###

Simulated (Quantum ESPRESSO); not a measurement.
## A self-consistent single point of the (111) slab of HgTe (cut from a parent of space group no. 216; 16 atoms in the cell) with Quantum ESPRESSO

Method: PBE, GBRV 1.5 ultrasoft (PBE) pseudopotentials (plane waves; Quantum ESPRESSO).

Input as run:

###

Quote the records from their first line to the line with "Method: PBE, GBRV", inclusive, without adding or dropping anything.

### Exercise solution:
Simulated (Quantum ESPRESSO); not a measurement.
## A self-consistent single point of the (111) slab of HgTe (cut from a parent of space group no. 216; 16 atoms in the cell) with Quantum ESPRESSO

Method: PBE, GBRV 1.5 ultrasoft (PBE) pseudopotentials (plane waves; Quantum ESPRESSO).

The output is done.